--------------------------------------------------

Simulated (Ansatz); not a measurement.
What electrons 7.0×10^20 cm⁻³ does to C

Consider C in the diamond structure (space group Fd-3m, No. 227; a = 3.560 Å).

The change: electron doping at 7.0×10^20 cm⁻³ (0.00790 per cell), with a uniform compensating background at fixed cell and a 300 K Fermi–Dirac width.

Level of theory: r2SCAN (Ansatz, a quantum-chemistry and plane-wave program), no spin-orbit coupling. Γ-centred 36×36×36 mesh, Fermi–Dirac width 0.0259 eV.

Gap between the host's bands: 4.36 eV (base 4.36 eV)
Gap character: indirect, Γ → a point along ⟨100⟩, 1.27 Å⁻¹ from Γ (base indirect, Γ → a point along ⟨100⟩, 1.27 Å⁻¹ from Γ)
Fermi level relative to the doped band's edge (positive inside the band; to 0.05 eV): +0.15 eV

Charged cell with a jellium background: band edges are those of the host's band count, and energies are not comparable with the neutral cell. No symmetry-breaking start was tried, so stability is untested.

--------------------------------------------------

Everything in the records is to be copied exactly.

Simulated (Ansatz); not a measurement.
What electrons 7.0×10^20 cm⁻³ does to C

Consider C in the diamond structure (space group Fd-3m, No. 227; a = 3.560 Å).

The change: electron doping at 7.0×10^20 cm⁻³ (0.00790 per cell), with a uniform compensating background at fixed cell and a 300 K Fermi–Dirac width.

Level of theory: r2SCAN (Ansatz, a quantum-chemistry and plane-wave program), no spin-orbit coupling. Γ-centred 36×36×36 mesh, Fermi–Dirac width 0.0259 eV.

Gap between the host's bands: 4.36 eV (base 4.36 eV)
Gap character: indirect, Γ → a point along ⟨100⟩, 1.27 Å⁻¹ from Γ (base indirect, Γ → a point along ⟨100⟩, 1.27 Å⁻¹ from Γ)
Fermi level relative to the doped band's edge (positive inside the band; to 0.05 eV): +0.15 eV

Charged cell with a jellium background: band edges are those of the host's band count, and energies are not comparable with the neutral cell. No symmetry-breaking start was tried, so stability is untested.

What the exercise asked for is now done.